_Required action:_ Word for word, return every record that follows.

_Material provided:_
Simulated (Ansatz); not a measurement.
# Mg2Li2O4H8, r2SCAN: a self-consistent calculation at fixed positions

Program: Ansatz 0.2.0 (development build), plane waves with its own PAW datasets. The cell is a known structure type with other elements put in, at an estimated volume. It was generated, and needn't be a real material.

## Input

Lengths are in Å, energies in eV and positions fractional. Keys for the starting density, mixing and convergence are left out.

_Worked solution:_
Simulated (Ansatz); not a measurement.
# Mg2Li2O4H8, r2SCAN: a self-consistent calculation at fixed positions

Program: Ansatz 0.2.0 (development build), plane waves with its own PAW datasets. The cell is a known structure type with other elements put in, at an estimated volume. It was generated, and needn't be a real material.

## Input

Lengths are in Å, energies in eV and positions fractional. Keys for the starting density, mixing and convergence are left out.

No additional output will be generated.